__WORK ITEM__.
Output every entry below exactly as it is written.

__RECORD SET__.
§
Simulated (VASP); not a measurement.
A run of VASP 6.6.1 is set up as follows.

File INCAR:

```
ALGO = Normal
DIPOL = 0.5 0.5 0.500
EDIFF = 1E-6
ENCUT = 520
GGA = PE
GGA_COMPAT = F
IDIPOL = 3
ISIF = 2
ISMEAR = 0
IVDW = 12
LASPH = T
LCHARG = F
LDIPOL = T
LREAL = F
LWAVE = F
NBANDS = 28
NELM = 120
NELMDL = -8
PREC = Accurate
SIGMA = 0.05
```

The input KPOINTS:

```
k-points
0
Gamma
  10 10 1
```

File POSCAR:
§

__TASK SOLUTION__.
Simulated (VASP); not a measurement.
A run of VASP 6.6.1 is set up as follows.

File INCAR:

```
ALGO = Normal
DIPOL = 0.5 0.5 0.500
EDIFF = 1E-6
ENCUT = 520
GGA = PE
GGA_COMPAT = F
IDIPOL = 3
ISIF = 2
ISMEAR = 0
IVDW = 12
LASPH = T
LCHARG = F
LDIPOL = T
LREAL = F
LWAVE = F
NBANDS = 28
NELM = 120
NELMDL = -8
PREC = Accurate
SIGMA = 0.05
```

The input KPOINTS:

```
k-points
0
Gamma
  10 10 1
```

File POSCAR:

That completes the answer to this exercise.